********************
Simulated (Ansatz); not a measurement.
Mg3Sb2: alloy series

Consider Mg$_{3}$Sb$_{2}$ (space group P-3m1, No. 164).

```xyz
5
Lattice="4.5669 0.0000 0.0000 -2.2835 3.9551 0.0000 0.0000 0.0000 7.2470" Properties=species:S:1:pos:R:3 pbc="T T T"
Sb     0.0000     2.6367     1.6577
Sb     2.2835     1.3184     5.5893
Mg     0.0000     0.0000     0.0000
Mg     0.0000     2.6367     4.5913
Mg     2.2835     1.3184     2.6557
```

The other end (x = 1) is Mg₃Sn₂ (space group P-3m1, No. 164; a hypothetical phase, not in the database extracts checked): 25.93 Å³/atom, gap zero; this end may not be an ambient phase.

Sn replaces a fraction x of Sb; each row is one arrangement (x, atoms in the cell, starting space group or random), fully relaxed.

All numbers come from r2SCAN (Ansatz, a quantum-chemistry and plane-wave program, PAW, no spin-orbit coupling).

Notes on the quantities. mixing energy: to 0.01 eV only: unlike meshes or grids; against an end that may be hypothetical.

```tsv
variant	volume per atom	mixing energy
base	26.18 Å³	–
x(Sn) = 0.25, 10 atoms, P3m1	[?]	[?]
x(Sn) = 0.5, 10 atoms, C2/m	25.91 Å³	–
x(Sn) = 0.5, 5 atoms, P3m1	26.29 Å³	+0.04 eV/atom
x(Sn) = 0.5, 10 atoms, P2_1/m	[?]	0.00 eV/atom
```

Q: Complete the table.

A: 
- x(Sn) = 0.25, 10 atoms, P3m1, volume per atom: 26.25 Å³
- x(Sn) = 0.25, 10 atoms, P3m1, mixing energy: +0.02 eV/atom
********************

Activity:
Exactly as written, reproduce the lines of the data above from the first line through the line where "All numbers come" appears.

Task output:
Simulated (Ansatz); not a measurement.
Mg3Sb2: alloy series

Consider Mg$_{3}$Sb$_{2}$ (space group P-3m1, No. 164).

```xyz
5
Lattice="4.5669 0.0000 0.0000 -2.2835 3.9551 0.0000 0.0000 0.0000 7.2470" Properties=species:S:1:pos:R:3 pbc="T T T"
Sb     0.0000     2.6367     1.6577
Sb     2.2835     1.3184     5.5893
Mg     0.0000     0.0000     0.0000
Mg     0.0000     2.6367     4.5913
Mg     2.2835     1.3184     2.6557
```

The other end (x = 1) is Mg₃Sn₂ (space group P-3m1, No. 164; a hypothetical phase, not in the database extracts checked): 25.93 Å³/atom, gap zero; this end may not be an ambient phase.

Sn replaces a fraction x of Sb; each row is one arrangement (x, atoms in the cell, starting space group or random), fully relaxed.

All numbers come from r2SCAN (Ansatz, a quantum-chemistry and plane-wave program, PAW, no spin-orbit coupling).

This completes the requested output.